◆ **TASK ITEM**
Exactly as it appears, restate the whole listing.

+++

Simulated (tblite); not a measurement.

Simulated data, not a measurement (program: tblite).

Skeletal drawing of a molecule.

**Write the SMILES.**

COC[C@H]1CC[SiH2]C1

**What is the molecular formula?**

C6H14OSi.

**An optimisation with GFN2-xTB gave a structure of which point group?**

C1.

+++

◆ **TASK RESULT**
Simulated (tblite); not a measurement.

Simulated data, not a measurement (program: tblite).

Skeletal drawing of a molecule.

**Write the SMILES.**

COC[C@H]1CC[SiH2]C1

**What is the molecular formula?**

C6H14OSi.

**An optimisation with GFN2-xTB gave a structure of which point group?**

C1.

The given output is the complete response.